- [Task item]:
In this exercise, set down every entry that follows exactly as it appears.

- [Record set]:
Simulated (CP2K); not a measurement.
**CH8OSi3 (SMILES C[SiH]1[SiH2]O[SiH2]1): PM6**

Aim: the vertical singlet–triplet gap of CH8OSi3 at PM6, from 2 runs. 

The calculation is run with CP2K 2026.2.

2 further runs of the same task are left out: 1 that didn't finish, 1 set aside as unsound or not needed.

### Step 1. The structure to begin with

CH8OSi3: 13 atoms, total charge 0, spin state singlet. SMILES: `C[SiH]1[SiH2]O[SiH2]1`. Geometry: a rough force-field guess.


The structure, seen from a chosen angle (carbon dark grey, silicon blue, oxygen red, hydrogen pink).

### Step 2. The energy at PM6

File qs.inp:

- [Exercise response]:
Simulated (CP2K); not a measurement.
**CH8OSi3 (SMILES C[SiH]1[SiH2]O[SiH2]1): PM6**

Aim: the vertical singlet–triplet gap of CH8OSi3 at PM6, from 2 runs. 

The calculation is run with CP2K 2026.2.

2 further runs of the same task are left out: 1 that didn't finish, 1 set aside as unsound or not needed.

### Step 1. The structure to begin with

CH8OSi3: 13 atoms, total charge 0, spin state singlet. SMILES: `C[SiH]1[SiH2]O[SiH2]1`. Geometry: a rough force-field guess.


The structure, seen from a chosen angle (carbon dark grey, silicon blue, oxygen red, hydrogen pink).

### Step 2. The energy at PM6

File qs.inp:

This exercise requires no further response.